Information shown -
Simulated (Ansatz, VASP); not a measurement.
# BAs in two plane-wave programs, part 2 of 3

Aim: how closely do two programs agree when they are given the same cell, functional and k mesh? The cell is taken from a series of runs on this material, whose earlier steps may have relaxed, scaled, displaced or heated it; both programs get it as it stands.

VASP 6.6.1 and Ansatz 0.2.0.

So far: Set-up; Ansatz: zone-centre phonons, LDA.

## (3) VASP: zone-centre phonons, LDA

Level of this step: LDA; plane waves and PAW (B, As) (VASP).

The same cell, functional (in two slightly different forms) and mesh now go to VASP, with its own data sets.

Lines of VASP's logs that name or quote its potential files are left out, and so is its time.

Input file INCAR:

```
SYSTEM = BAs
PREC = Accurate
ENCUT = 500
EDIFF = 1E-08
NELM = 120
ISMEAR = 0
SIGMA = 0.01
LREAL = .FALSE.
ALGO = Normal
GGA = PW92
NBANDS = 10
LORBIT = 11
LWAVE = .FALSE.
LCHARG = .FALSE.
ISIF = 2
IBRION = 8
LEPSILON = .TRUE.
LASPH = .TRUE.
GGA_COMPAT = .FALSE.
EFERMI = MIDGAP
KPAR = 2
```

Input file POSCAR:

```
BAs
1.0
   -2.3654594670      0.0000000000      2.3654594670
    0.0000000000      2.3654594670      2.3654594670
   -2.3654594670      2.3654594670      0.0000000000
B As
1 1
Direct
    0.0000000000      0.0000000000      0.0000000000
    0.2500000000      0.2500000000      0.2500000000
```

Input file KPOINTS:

Work order - Give the records again, complete and exact.

Reply -
Simulated (Ansatz, VASP); not a measurement.
# BAs in two plane-wave programs, part 2 of 3

Aim: how closely do two programs agree when they are given the same cell, functional and k mesh? The cell is taken from a series of runs on this material, whose earlier steps may have relaxed, scaled, displaced or heated it; both programs get it as it stands.

VASP 6.6.1 and Ansatz 0.2.0.

So far: Set-up; Ansatz: zone-centre phonons, LDA.

## (3) VASP: zone-centre phonons, LDA

Level of this step: LDA; plane waves and PAW (B, As) (VASP).

The same cell, functional (in two slightly different forms) and mesh now go to VASP, with its own data sets.

Lines of VASP's logs that name or quote its potential files are left out, and so is its time.

Input file INCAR:

```
SYSTEM = BAs
PREC = Accurate
ENCUT = 500
EDIFF = 1E-08
NELM = 120
ISMEAR = 0
SIGMA = 0.01
LREAL = .FALSE.
ALGO = Normal
GGA = PW92
NBANDS = 10
LORBIT = 11
LWAVE = .FALSE.
LCHARG = .FALSE.
ISIF = 2
IBRION = 8
LEPSILON = .TRUE.
LASPH = .TRUE.
GGA_COMPAT = .FALSE.
EFERMI = MIDGAP
KPAR = 2
```

Input file POSCAR:

```
BAs
1.0
   -2.3654594670      0.0000000000      2.3654594670
    0.0000000000      2.3654594670      2.3654594670
   -2.3654594670      2.3654594670      0.0000000000
B As
1 1
Direct
    0.0000000000      0.0000000000      0.0000000000
    0.2500000000      0.2500000000      0.2500000000
```

Input file KPOINTS:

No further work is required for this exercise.